Stop after the line containing "Result: (a) 1.33; (b) -2.7; (c) 2.59.": print each line exactly from the first line of the listing up to that point.

** Opening Extracted entries block **

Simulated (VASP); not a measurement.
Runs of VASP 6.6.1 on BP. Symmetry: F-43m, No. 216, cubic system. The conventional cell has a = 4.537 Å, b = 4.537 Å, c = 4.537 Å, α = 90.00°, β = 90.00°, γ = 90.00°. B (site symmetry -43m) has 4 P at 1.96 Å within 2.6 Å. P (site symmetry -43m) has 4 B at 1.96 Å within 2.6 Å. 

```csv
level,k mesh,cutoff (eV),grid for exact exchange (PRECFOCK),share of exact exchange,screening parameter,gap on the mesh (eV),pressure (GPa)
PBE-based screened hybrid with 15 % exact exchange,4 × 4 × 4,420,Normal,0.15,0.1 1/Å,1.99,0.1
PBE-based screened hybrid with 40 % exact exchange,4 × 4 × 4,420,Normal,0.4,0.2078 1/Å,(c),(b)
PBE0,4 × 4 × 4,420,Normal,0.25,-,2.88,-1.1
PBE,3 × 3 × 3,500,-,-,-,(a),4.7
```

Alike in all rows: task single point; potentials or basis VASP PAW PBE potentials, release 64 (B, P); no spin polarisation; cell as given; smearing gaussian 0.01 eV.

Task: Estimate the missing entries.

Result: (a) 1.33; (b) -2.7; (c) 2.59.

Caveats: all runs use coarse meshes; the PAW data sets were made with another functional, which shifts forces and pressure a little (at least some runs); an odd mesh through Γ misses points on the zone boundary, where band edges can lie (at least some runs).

** Closing Extracted entries block **

§ **Expected answer**
Simulated (VASP); not a measurement.
Runs of VASP 6.6.1 on BP. Symmetry: F-43m, No. 216, cubic system. The conventional cell has a = 4.537 Å, b = 4.537 Å, c = 4.537 Å, α = 90.00°, β = 90.00°, γ = 90.00°. B (site symmetry -43m) has 4 P at 1.96 Å within 2.6 Å. P (site symmetry -43m) has 4 B at 1.96 Å within 2.6 Å. 

```csv
level,k mesh,cutoff (eV),grid for exact exchange (PRECFOCK),share of exact exchange,screening parameter,gap on the mesh (eV),pressure (GPa)
PBE-based screened hybrid with 15 % exact exchange,4 × 4 × 4,420,Normal,0.15,0.1 1/Å,1.99,0.1
PBE-based screened hybrid with 40 % exact exchange,4 × 4 × 4,420,Normal,0.4,0.2078 1/Å,(c),(b)
PBE0,4 × 4 × 4,420,Normal,0.25,-,2.88,-1.1
PBE,3 × 3 × 3,500,-,-,-,(a),4.7
```

Alike in all rows: task single point; potentials or basis VASP PAW PBE potentials, release 64 (B, P); no spin polarisation; cell as given; smearing gaussian 0.01 eV.

Task: Estimate the missing entries.

Result: (a) 1.33; (b) -2.7; (c) 2.59.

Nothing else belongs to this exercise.